** ASSIGNMENT **
Look in the material below for the line with "The structure of" and the line with "Style: ball-and-stick. Shown", then set down exactly those two lines and all lines between, nothing more.

** DATA LISTING **
━━━━
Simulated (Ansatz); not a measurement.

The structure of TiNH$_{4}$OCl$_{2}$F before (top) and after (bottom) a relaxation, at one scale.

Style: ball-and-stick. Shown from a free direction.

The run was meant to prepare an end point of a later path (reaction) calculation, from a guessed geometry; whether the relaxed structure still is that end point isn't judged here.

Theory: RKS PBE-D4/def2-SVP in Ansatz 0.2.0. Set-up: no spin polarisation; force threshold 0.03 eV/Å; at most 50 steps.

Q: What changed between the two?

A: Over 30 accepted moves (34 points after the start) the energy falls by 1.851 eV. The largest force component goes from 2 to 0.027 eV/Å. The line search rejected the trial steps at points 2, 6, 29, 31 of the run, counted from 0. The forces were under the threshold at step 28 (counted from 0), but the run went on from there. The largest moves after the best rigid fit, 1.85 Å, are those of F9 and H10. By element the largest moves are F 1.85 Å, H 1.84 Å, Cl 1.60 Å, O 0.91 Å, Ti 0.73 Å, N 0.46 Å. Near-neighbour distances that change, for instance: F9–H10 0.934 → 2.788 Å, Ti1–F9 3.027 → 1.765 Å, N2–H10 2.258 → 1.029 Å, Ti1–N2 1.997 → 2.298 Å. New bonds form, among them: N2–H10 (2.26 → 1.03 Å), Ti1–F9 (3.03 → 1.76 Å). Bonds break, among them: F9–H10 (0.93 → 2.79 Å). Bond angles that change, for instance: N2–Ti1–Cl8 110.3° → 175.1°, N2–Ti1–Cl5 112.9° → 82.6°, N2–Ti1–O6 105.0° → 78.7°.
━━━━

** WORKED SOLUTION **
The structure of TiNH$_{4}$OCl$_{2}$F before (top) and after (bottom) a relaxation, at one scale.

Style: ball-and-stick. Shown from a free direction.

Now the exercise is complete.